* Information provided
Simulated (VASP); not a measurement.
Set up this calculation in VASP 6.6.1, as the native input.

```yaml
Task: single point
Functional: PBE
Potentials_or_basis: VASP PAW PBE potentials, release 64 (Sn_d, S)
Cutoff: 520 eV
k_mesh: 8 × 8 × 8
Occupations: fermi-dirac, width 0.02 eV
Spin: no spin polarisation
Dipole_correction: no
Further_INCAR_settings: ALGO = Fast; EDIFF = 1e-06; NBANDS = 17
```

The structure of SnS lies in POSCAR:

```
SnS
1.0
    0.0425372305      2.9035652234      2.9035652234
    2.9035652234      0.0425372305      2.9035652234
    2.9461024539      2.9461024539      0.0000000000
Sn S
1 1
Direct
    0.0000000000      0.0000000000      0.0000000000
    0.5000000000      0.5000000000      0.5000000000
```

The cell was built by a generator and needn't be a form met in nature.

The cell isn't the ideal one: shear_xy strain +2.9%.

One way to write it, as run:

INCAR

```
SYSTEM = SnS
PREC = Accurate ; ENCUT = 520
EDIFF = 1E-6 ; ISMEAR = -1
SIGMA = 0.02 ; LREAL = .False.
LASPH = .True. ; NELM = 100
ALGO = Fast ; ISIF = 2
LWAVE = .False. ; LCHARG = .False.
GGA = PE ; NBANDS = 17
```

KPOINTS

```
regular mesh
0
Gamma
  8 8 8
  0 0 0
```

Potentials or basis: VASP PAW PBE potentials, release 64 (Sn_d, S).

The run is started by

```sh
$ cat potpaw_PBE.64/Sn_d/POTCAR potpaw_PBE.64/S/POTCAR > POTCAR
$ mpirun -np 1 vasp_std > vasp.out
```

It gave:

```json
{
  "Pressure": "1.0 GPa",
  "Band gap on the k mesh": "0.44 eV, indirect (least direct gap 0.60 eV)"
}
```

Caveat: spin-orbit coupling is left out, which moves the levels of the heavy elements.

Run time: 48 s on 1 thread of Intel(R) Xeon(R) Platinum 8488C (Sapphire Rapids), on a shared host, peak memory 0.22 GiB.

* Work instruction
The reply should hold only the lines from the top of the records through the line that has "One way to write", each one exact.

* Expected answer
Simulated (VASP); not a measurement.
Set up this calculation in VASP 6.6.1, as the native input.

```yaml
Task: single point
Functional: PBE
Potentials_or_basis: VASP PAW PBE potentials, release 64 (Sn_d, S)
Cutoff: 520 eV
k_mesh: 8 × 8 × 8
Occupations: fermi-dirac, width 0.02 eV
Spin: no spin polarisation
Dipole_correction: no
Further_INCAR_settings: ALGO = Fast; EDIFF = 1e-06; NBANDS = 17
```

The structure of SnS lies in POSCAR:

```
SnS
1.0
    0.0425372305      2.9035652234      2.9035652234
    2.9035652234      0.0425372305      2.9035652234
    2.9461024539      2.9461024539      0.0000000000
Sn S
1 1
Direct
    0.0000000000      0.0000000000      0.0000000000
    0.5000000000      0.5000000000      0.5000000000
```

The cell was built by a generator and needn't be a form met in nature.

The cell isn't the ideal one: shear_xy strain +2.9%.

One way to write it, as run:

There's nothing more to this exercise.